┌─ Records shown

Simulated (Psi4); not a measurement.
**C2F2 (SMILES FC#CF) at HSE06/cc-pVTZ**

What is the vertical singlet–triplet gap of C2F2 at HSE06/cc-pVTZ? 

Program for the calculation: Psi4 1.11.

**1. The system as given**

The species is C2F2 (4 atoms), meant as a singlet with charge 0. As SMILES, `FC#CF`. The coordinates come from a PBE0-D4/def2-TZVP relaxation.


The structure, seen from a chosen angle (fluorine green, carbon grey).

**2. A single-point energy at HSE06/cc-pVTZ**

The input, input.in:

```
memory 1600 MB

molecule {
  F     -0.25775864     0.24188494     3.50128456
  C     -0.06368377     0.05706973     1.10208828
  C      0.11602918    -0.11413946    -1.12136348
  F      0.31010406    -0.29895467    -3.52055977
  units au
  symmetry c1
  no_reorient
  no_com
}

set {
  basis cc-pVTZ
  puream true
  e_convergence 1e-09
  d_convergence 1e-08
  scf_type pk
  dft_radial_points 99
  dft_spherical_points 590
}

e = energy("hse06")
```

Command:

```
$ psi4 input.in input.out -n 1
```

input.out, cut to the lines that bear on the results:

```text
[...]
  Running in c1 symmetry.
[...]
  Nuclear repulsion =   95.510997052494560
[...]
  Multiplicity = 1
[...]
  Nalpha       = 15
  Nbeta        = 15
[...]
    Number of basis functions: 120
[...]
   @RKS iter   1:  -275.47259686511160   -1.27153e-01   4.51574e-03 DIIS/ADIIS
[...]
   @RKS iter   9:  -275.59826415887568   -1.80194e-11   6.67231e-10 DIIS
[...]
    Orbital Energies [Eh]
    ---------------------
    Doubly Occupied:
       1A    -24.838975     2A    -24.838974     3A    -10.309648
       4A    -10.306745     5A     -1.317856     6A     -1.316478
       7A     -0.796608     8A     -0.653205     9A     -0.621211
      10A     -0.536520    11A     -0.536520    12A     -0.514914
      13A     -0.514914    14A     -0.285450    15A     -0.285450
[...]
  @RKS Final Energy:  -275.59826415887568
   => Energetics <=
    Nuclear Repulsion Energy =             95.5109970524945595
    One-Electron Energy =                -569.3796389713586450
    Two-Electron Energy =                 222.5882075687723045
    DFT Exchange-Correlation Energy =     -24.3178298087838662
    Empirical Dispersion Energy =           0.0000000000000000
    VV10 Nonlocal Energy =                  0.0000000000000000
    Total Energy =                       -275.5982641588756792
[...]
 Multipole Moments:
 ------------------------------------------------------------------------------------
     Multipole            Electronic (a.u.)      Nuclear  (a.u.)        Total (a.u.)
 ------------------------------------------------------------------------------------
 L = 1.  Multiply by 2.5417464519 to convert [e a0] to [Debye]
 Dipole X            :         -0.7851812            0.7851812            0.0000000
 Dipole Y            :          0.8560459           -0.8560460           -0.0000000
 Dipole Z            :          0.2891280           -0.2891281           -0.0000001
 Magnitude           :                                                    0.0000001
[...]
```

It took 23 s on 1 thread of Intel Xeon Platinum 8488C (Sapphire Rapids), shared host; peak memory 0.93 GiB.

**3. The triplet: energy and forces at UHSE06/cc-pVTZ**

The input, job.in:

└─

● Brief:
The lines above starting at the one that contains "It took 23 s" and ending at the one that contains "forces at UHSE06/cc-pVTZ**" must be transcribed exactly, and no other lines may appear.

● Answer space:
It took 23 s on 1 thread of Intel Xeon Platinum 8488C (Sapphire Rapids), shared host; peak memory 0.93 GiB.

**3. The triplet: energy and forces at UHSE06/cc-pVTZ**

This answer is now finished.